(Material shown)

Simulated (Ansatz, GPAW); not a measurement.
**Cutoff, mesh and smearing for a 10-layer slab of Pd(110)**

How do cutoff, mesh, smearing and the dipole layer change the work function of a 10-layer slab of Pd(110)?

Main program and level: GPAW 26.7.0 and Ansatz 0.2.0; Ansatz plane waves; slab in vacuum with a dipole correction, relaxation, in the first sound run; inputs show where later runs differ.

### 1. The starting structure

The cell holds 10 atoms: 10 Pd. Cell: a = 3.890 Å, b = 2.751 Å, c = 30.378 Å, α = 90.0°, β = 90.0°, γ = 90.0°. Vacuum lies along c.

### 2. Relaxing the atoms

(End Material shown)

#### Work order:
Repeat the entire listing exactly.

#### Task result:
Simulated (Ansatz, GPAW); not a measurement.
**Cutoff, mesh and smearing for a 10-layer slab of Pd(110)**

How do cutoff, mesh, smearing and the dipole layer change the work function of a 10-layer slab of Pd(110)?

Main program and level: GPAW 26.7.0 and Ansatz 0.2.0; Ansatz plane waves; slab in vacuum with a dipole correction, relaxation, in the first sound run; inputs show where later runs differ.

### 1. The starting structure

The cell holds 10 atoms: 10 Pd. Cell: a = 3.890 Å, b = 2.751 Å, c = 30.378 Å, α = 90.0°, β = 90.0°, γ = 90.0°. Vacuum lies along c.

### 2. Relaxing the atoms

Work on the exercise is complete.